### Entries supplied
======

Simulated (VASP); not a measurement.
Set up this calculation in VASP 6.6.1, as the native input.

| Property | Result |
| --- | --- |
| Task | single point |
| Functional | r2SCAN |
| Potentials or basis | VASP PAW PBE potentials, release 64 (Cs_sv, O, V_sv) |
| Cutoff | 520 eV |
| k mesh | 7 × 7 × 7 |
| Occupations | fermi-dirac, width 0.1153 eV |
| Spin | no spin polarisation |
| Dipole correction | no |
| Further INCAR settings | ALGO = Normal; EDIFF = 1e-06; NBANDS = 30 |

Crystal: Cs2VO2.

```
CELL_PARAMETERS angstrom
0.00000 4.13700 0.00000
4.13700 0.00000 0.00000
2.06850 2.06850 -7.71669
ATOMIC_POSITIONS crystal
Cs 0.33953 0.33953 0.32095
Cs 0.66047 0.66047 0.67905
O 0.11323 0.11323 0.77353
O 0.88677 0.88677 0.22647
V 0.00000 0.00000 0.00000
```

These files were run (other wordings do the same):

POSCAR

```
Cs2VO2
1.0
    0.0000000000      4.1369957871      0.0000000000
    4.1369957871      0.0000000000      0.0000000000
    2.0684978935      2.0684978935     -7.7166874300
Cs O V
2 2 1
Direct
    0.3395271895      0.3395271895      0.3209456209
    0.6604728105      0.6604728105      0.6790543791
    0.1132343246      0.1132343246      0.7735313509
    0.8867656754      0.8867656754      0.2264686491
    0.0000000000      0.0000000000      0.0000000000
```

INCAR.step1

======

### Action item
In full and without error, retype the entries above.

### Problem solution
Simulated (VASP); not a measurement.
Set up this calculation in VASP 6.6.1, as the native input.

| Property | Result |
| --- | --- |
| Task | single point |
| Functional | r2SCAN |
| Potentials or basis | VASP PAW PBE potentials, release 64 (Cs_sv, O, V_sv) |
| Cutoff | 520 eV |
| k mesh | 7 × 7 × 7 |
| Occupations | fermi-dirac, width 0.1153 eV |
| Spin | no spin polarisation |
| Dipole correction | no |
| Further INCAR settings | ALGO = Normal; EDIFF = 1e-06; NBANDS = 30 |

Crystal: Cs2VO2.

```
CELL_PARAMETERS angstrom
0.00000 4.13700 0.00000
4.13700 0.00000 0.00000
2.06850 2.06850 -7.71669
ATOMIC_POSITIONS crystal
Cs 0.33953 0.33953 0.32095
Cs 0.66047 0.66047 0.67905
O 0.11323 0.11323 0.77353
O 0.88677 0.88677 0.22647
V 0.00000 0.00000 0.00000
```

These files were run (other wordings do the same):

POSCAR

```
Cs2VO2
1.0
    0.0000000000      4.1369957871      0.0000000000
    4.1369957871      0.0000000000      0.0000000000
    2.0684978935      2.0684978935     -7.7166874300
Cs O V
2 2 1
Direct
    0.3395271895      0.3395271895      0.3209456209
    0.6604728105      0.6604728105      0.6790543791
    0.1132343246      0.1132343246      0.7735313509
    0.8867656754      0.8867656754      0.2264686491
    0.0000000000      0.0000000000      0.0000000000
```

INCAR.step1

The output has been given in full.